• **Activity**
A word-for-word copy of the whole listing is the required answer.

• **Material supplied**
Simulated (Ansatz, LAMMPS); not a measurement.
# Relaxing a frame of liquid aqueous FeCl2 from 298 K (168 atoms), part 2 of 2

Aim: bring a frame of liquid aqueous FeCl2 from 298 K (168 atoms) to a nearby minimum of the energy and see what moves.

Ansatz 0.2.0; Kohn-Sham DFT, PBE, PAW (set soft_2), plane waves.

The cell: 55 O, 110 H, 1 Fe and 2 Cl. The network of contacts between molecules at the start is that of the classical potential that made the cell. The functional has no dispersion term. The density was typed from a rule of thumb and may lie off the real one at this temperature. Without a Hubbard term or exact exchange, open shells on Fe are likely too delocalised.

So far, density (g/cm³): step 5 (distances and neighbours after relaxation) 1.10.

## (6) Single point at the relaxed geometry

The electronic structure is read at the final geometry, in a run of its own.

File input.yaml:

• **Expected answer**
Simulated (Ansatz, LAMMPS); not a measurement.
# Relaxing a frame of liquid aqueous FeCl2 from 298 K (168 atoms), part 2 of 2

Aim: bring a frame of liquid aqueous FeCl2 from 298 K (168 atoms) to a nearby minimum of the energy and see what moves.

Ansatz 0.2.0; Kohn-Sham DFT, PBE, PAW (set soft_2), plane waves.

The cell: 55 O, 110 H, 1 Fe and 2 Cl. The network of contacts between molecules at the start is that of the classical potential that made the cell. The functional has no dispersion term. The density was typed from a rule of thumb and may lie off the real one at this temperature. Without a Hubbard term or exact exchange, open shells on Fe are likely too delocalised.

So far, density (g/cm³): step 5 (distances and neighbours after relaxation) 1.10.

## (6) Single point at the relaxed geometry

The electronic structure is read at the final geometry, in a run of its own.

File input.yaml:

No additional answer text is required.